BEGIN
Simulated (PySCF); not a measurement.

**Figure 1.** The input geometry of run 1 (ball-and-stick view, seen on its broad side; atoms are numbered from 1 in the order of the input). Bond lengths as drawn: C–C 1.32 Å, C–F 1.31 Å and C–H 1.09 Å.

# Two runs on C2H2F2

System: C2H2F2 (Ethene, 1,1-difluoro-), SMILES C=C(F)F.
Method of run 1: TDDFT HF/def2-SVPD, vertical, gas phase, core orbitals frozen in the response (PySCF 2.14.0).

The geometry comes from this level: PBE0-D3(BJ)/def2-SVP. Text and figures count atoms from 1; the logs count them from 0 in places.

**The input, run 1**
END

» Work instruction: All of the records need to be returned exactly as they are.

» Your solution:
Simulated (PySCF); not a measurement.

**Figure 1.** The input geometry of run 1 (ball-and-stick view, seen on its broad side; atoms are numbered from 1 in the order of the input). Bond lengths as drawn: C–C 1.32 Å, C–F 1.31 Å and C–H 1.09 Å.

# Two runs on C2H2F2

System: C2H2F2 (Ethene, 1,1-difluoro-), SMILES C=C(F)F.
Method of run 1: TDDFT HF/def2-SVPD, vertical, gas phase, core orbitals frozen in the response (PySCF 2.14.0).

The geometry comes from this level: PBE0-D3(BJ)/def2-SVP. Text and figures count atoms from 1; the logs count them from 0 in places.

**The input, run 1**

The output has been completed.